◆ **GIVEN ENTRIES**:
______________________________
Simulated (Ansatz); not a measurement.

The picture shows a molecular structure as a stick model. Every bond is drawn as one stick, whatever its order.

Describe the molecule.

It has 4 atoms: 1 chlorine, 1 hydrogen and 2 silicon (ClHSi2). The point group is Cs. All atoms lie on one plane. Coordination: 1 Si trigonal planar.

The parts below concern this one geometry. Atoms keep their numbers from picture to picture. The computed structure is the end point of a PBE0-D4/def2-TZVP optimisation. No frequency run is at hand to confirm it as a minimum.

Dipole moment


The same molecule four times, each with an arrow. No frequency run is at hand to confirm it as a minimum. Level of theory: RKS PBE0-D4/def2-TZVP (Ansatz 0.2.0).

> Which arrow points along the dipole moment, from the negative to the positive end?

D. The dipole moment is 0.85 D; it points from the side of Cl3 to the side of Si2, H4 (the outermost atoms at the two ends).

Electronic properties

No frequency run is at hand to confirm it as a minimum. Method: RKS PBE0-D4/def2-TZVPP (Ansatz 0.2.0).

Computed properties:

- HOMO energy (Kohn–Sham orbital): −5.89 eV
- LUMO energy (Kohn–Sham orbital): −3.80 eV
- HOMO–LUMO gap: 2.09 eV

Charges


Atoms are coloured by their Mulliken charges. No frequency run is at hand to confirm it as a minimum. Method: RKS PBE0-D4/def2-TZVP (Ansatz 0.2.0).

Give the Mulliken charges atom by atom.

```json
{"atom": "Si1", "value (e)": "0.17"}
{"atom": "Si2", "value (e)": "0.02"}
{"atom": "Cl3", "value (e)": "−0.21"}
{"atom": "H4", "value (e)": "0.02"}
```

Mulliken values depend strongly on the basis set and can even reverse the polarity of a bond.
______________________________

◆ **WORK INSTRUCTION**: Among the records above, repeat exactly the line with "- HOMO energy (Kohn–Sham orbital): −5.89 eV", the line with "Atoms are coloured", and every line in between, and only those.

◆ **WRITTEN REPLY**:
- HOMO energy (Kohn–Sham orbital): −5.89 eV
- LUMO energy (Kohn–Sham orbital): −3.80 eV
- HOMO–LUMO gap: 2.09 eV

Charges


Atoms are coloured by their Mulliken charges. No frequency run is at hand to confirm it as a minimum. Method: RKS PBE0-D4/def2-TZVP (Ansatz 0.2.0).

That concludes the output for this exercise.